All of the data must be output without alteration.

======== Data extracts ========

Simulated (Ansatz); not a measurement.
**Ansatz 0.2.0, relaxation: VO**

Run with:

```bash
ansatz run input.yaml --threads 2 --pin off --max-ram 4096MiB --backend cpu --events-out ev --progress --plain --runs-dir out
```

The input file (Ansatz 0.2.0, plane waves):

========

Exercise response =
Simulated (Ansatz); not a measurement.
**Ansatz 0.2.0, relaxation: VO**

Run with:

```bash
ansatz run input.yaml --threads 2 --pin off --max-ram 4096MiB --backend cpu --events-out ev --progress --plain --runs-dir out
```

The input file (Ansatz 0.2.0, plane waves):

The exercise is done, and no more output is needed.